# Exercise:
Look through the data below for the line with "693 | 691 | 2 |", and transcribe it exactly together with each line after it up to and including the line with "Q: What do calculation". Give nothing else.

□ □ □ □ □ □ □

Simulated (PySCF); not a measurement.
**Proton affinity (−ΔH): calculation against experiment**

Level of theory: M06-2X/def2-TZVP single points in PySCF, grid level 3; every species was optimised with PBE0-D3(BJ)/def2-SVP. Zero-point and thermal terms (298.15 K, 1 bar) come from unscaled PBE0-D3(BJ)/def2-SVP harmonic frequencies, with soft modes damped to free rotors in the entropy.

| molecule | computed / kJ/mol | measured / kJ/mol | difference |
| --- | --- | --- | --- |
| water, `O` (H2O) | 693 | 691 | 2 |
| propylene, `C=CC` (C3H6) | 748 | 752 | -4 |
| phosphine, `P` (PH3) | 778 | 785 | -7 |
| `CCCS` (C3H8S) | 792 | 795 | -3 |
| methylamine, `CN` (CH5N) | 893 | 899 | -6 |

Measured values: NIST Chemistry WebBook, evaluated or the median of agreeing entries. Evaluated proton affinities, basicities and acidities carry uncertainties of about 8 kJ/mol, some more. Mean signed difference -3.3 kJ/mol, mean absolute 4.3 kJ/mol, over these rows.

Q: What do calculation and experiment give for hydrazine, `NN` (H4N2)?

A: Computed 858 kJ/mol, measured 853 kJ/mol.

□ □ □ □ □ □ □

# Answer section:
| water, `O` (H2O) | 693 | 691 | 2 |
| propylene, `C=CC` (C3H6) | 748 | 752 | -4 |
| phosphine, `P` (PH3) | 778 | 785 | -7 |
| `CCCS` (C3H8S) | 792 | 795 | -3 |
| methylamine, `CN` (CH5N) | 893 | 899 | -6 |

Measured values: NIST Chemistry WebBook, evaluated or the median of agreeing entries. Evaluated proton affinities, basicities and acidities carry uncertainties of about 8 kJ/mol, some more. Mean signed difference -3.3 kJ/mol, mean absolute 4.3 kJ/mol, over these rows.

Q: What do calculation and experiment give for hydrazine, `NN` (H4N2)?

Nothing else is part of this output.